## Work task
Exactness is required. Restate every entry as written.

## Material shown
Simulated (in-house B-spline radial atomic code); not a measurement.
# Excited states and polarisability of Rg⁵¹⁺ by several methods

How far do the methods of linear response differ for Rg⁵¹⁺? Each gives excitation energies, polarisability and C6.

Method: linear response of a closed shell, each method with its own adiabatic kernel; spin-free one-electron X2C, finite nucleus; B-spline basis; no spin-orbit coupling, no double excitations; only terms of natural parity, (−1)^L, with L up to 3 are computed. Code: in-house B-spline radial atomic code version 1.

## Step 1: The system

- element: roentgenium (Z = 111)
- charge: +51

## Answer box
Simulated (in-house B-spline radial atomic code); not a measurement.
# Excited states and polarisability of Rg⁵¹⁺ by several methods

How far do the methods of linear response differ for Rg⁵¹⁺? Each gives excitation energies, polarisability and C6.

Method: linear response of a closed shell, each method with its own adiabatic kernel; spin-free one-electron X2C, finite nucleus; B-spline basis; no spin-orbit coupling, no double excitations; only terms of natural parity, (−1)^L, with L up to 3 are computed. Code: in-house B-spline radial atomic code version 1.

## Step 1: The system

- element: roentgenium (Z = 111)
- charge: +51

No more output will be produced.